## Exercise
Every entry below is to be copied exactly, with nothing left out.

[[ Stored data, beginning ]]
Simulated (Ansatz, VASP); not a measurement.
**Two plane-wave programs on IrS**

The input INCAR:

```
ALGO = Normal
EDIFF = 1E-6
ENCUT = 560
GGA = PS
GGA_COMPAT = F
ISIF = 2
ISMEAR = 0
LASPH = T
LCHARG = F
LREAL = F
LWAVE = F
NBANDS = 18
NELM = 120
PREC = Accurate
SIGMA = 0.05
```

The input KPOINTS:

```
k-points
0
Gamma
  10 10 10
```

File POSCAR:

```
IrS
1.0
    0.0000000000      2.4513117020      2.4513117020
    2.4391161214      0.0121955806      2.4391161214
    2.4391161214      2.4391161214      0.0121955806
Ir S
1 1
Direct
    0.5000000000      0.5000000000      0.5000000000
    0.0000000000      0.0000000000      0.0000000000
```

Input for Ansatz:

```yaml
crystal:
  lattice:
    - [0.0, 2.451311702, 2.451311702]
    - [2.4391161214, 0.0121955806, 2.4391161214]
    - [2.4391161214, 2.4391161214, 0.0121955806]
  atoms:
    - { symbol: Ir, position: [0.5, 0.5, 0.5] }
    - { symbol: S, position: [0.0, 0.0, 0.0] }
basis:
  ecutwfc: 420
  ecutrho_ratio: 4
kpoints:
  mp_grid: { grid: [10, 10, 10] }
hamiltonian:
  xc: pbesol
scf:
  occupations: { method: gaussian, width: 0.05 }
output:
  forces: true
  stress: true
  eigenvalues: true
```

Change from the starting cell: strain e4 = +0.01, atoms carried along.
[[ Stored data, end ]]

## Response area
Simulated (Ansatz, VASP); not a measurement.
**Two plane-wave programs on IrS**

The input INCAR:

```
ALGO = Normal
EDIFF = 1E-6
ENCUT = 560
GGA = PS
GGA_COMPAT = F
ISIF = 2
ISMEAR = 0
LASPH = T
LCHARG = F
LREAL = F
LWAVE = F
NBANDS = 18
NELM = 120
PREC = Accurate
SIGMA = 0.05
```

The input KPOINTS:

```
k-points
0
Gamma
  10 10 10
```

File POSCAR:

```
IrS
1.0
    0.0000000000      2.4513117020      2.4513117020
    2.4391161214      0.0121955806      2.4391161214
    2.4391161214      2.4391161214      0.0121955806
Ir S
1 1
Direct
    0.5000000000      0.5000000000      0.5000000000
    0.0000000000      0.0000000000      0.0000000000
```

Input for Ansatz:

```yaml
crystal:
  lattice:
    - [0.0, 2.451311702, 2.451311702]
    - [2.4391161214, 0.0121955806, 2.4391161214]
    - [2.4391161214, 2.4391161214, 0.0121955806]
  atoms:
    - { symbol: Ir, position: [0.5, 0.5, 0.5] }
    - { symbol: S, position: [0.0, 0.0, 0.0] }
basis:
  ecutwfc: 420
  ecutrho_ratio: 4
kpoints:
  mp_grid: { grid: [10, 10, 10] }
hamiltonian:
  xc: pbesol
scf:
  occupations: { method: gaussian, width: 0.05 }
output:
  forces: true
  stress: true
  eigenvalues: true
```

Change from the starting cell: strain e4 = +0.01, atoms carried along.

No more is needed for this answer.